» **Requirement**
Your output should be the entries below, exact in every detail.

» **Data**
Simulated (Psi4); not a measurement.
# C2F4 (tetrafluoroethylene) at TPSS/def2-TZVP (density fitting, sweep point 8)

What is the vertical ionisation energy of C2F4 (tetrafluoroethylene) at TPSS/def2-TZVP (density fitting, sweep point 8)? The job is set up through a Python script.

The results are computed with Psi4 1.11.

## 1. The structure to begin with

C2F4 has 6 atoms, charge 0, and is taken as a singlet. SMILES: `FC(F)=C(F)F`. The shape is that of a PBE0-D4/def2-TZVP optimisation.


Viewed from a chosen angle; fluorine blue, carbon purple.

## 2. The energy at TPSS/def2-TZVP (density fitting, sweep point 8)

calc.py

» **Task result**
Simulated (Psi4); not a measurement.
# C2F4 (tetrafluoroethylene) at TPSS/def2-TZVP (density fitting, sweep point 8)

What is the vertical ionisation energy of C2F4 (tetrafluoroethylene) at TPSS/def2-TZVP (density fitting, sweep point 8)? The job is set up through a Python script.

The results are computed with Psi4 1.11.

## 1. The structure to begin with

C2F4 has 6 atoms, charge 0, and is taken as a singlet. SMILES: `FC(F)=C(F)F`. The shape is that of a PBE0-D4/def2-TZVP optimisation.


Viewed from a chosen angle; fluorine blue, carbon purple.

## 2. The energy at TPSS/def2-TZVP (density fitting, sweep point 8)

calc.py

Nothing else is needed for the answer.